Content starts

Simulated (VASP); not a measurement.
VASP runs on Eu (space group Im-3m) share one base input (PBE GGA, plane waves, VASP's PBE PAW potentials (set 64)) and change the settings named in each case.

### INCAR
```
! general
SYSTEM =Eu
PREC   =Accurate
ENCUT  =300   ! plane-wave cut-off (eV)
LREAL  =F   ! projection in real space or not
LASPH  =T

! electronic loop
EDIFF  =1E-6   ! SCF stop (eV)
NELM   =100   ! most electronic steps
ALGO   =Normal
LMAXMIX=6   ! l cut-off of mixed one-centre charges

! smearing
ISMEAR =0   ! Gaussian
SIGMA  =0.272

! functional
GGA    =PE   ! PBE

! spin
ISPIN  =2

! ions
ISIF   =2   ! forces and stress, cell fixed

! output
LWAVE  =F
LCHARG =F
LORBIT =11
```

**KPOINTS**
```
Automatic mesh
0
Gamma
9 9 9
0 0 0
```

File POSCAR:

Content ends

Action item: So that nothing is lost, please reproduce each entry exactly as written.

Response area:
Simulated (VASP); not a measurement.
VASP runs on Eu (space group Im-3m) share one base input (PBE GGA, plane waves, VASP's PBE PAW potentials (set 64)) and change the settings named in each case.

### INCAR
```
! general
SYSTEM =Eu
PREC   =Accurate
ENCUT  =300   ! plane-wave cut-off (eV)
LREAL  =F   ! projection in real space or not
LASPH  =T

! electronic loop
EDIFF  =1E-6   ! SCF stop (eV)
NELM   =100   ! most electronic steps
ALGO   =Normal
LMAXMIX=6   ! l cut-off of mixed one-centre charges

! smearing
ISMEAR =0   ! Gaussian
SIGMA  =0.272

! functional
GGA    =PE   ! PBE

! spin
ISPIN  =2

! ions
ISIF   =2   ! forces and stress, cell fixed

! output
LWAVE  =F
LCHARG =F
LORBIT =11
```

**KPOINTS**
```
Automatic mesh
0
Gamma
9 9 9
0 0 0
```

File POSCAR:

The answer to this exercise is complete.